Activity:
Write out the entries below once more, exactly.

● ● ● ●

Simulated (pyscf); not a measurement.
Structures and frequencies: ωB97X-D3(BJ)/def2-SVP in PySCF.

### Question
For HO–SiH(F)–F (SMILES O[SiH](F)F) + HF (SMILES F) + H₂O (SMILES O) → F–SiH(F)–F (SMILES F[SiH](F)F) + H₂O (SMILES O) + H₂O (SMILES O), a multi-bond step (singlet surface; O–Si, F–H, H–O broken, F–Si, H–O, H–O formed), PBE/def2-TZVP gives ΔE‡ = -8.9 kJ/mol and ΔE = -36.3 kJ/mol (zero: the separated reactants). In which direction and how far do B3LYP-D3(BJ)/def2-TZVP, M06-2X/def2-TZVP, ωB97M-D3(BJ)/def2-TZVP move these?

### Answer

● ● ● ●

Task response:
Simulated (pyscf); not a measurement.
Structures and frequencies: ωB97X-D3(BJ)/def2-SVP in PySCF.

### Question
For HO–SiH(F)–F (SMILES O[SiH](F)F) + HF (SMILES F) + H₂O (SMILES O) → F–SiH(F)–F (SMILES F[SiH](F)F) + H₂O (SMILES O) + H₂O (SMILES O), a multi-bond step (singlet surface; O–Si, F–H, H–O broken, F–Si, H–O, H–O formed), PBE/def2-TZVP gives ΔE‡ = -8.9 kJ/mol and ΔE = -36.3 kJ/mol (zero: the separated reactants). In which direction and how far do B3LYP-D3(BJ)/def2-TZVP, M06-2X/def2-TZVP, ωB97M-D3(BJ)/def2-TZVP move these?

### Answer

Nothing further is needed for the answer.